### Data:
• • •
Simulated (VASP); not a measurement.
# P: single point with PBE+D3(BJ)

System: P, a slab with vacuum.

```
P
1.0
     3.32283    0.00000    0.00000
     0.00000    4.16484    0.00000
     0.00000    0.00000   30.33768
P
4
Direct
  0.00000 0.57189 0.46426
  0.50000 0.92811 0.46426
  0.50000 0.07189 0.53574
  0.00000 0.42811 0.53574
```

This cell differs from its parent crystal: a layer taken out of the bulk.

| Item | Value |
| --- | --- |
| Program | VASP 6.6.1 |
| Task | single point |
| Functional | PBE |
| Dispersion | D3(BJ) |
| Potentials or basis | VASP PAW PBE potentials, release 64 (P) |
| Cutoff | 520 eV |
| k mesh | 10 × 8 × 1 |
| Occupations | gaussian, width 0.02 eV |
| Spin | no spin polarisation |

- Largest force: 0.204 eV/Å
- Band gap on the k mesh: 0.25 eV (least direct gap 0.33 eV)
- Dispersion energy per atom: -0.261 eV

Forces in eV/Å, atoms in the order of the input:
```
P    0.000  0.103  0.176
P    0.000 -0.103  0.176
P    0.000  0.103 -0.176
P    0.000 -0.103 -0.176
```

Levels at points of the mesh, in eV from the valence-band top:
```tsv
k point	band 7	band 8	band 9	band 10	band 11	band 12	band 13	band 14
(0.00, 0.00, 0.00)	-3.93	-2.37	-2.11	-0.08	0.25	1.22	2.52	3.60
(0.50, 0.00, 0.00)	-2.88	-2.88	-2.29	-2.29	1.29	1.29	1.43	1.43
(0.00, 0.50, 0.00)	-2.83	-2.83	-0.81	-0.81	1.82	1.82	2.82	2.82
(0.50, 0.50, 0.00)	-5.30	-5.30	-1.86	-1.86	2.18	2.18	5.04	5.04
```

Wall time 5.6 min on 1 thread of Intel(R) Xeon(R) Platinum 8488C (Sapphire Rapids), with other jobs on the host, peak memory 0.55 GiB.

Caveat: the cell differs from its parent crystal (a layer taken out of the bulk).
• • •

Please output an exact copy of the lines above, from the opening line of the data down to the line that contains "Dispersion | D3(BJ) |".

### Exercise output:
Simulated (VASP); not a measurement.
# P: single point with PBE+D3(BJ)

System: P, a slab with vacuum.

```
P
1.0
     3.32283    0.00000    0.00000
     0.00000    4.16484    0.00000
     0.00000    0.00000   30.33768
P
4
Direct
  0.00000 0.57189 0.46426
  0.50000 0.92811 0.46426
  0.50000 0.07189 0.53574
  0.00000 0.42811 0.53574
```

This cell differs from its parent crystal: a layer taken out of the bulk.

| Item | Value |
| --- | --- |
| Program | VASP 6.6.1 |
| Task | single point |
| Functional | PBE |
| Dispersion | D3(BJ) |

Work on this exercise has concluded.